_Exercise_.
Transcribe the entire listing exactly.

□ □ □

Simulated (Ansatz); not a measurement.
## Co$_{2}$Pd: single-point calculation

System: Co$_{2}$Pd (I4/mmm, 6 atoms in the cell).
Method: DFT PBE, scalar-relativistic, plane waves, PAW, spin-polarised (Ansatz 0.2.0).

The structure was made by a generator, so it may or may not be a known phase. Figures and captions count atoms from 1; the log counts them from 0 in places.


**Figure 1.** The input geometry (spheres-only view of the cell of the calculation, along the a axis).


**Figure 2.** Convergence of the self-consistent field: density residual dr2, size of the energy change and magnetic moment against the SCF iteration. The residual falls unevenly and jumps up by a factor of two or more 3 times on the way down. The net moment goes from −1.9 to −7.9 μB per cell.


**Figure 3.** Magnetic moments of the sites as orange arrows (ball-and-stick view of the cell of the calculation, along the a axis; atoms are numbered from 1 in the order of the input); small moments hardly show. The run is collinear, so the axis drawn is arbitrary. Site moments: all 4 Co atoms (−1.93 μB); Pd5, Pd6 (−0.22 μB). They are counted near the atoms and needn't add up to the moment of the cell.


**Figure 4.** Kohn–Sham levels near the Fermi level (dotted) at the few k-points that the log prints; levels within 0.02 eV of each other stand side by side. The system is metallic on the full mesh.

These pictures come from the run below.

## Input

□ □ □

_Reply_.
Simulated (Ansatz); not a measurement.
## Co$_{2}$Pd: single-point calculation

System: Co$_{2}$Pd (I4/mmm, 6 atoms in the cell).
Method: DFT PBE, scalar-relativistic, plane waves, PAW, spin-polarised (Ansatz 0.2.0).

The structure was made by a generator, so it may or may not be a known phase. Figures and captions count atoms from 1; the log counts them from 0 in places.


**Figure 1.** The input geometry (spheres-only view of the cell of the calculation, along the a axis).


**Figure 2.** Convergence of the self-consistent field: density residual dr2, size of the energy change and magnetic moment against the SCF iteration. The residual falls unevenly and jumps up by a factor of two or more 3 times on the way down. The net moment goes from −1.9 to −7.9 μB per cell.


**Figure 3.** Magnetic moments of the sites as orange arrows (ball-and-stick view of the cell of the calculation, along the a axis; atoms are numbered from 1 in the order of the input); small moments hardly show. The run is collinear, so the axis drawn is arbitrary. Site moments: all 4 Co atoms (−1.93 μB); Pd5, Pd6 (−0.22 μB). They are counted near the atoms and needn't add up to the moment of the cell.


**Figure 4.** Kohn–Sham levels near the Fermi level (dotted) at the few k-points that the log prints; levels within 0.02 eV of each other stand side by side. The system is metallic on the full mesh.

These pictures come from the run below.

## Input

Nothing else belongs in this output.